Work request:
For this exercise, restate word for word only the lines from the first line of the data to the line containing "Wanted: the LO".

Extracted material:
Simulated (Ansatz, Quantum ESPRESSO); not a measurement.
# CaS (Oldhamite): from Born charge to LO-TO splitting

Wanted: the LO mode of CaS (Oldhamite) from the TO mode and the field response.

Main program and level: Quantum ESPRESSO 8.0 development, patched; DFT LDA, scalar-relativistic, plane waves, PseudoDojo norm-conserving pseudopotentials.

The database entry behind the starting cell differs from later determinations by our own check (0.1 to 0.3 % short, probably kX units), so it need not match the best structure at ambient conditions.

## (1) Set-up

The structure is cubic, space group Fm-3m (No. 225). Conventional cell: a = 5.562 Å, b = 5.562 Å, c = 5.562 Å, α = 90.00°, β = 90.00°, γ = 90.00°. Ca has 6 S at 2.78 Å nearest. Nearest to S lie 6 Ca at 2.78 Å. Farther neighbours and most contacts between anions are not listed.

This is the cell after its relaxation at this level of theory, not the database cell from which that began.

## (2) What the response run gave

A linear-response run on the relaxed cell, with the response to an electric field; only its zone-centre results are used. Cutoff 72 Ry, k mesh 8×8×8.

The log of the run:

Task output:
Simulated (Ansatz, Quantum ESPRESSO); not a measurement.
# CaS (Oldhamite): from Born charge to LO-TO splitting

Wanted: the LO mode of CaS (Oldhamite) from the TO mode and the field response.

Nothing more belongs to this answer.